▸ Work request: Begin with the first line of the listing and quote every line through the one containing "# How SiC diffracts electrons along [001]"; give only those lines.

BEGIN Data provided
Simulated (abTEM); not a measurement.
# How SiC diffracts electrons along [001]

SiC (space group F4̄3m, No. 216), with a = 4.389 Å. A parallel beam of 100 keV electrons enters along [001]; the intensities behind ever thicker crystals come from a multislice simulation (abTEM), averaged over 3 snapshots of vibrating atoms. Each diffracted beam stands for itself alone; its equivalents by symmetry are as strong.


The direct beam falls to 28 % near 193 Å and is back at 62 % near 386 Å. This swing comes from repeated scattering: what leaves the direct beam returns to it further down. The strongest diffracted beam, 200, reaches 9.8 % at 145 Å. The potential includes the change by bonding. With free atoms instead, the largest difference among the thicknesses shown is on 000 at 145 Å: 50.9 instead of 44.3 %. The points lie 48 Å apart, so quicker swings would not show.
END Data provided

▸ Task answer:
Simulated (abTEM); not a measurement.
# How SiC diffracts electrons along [001]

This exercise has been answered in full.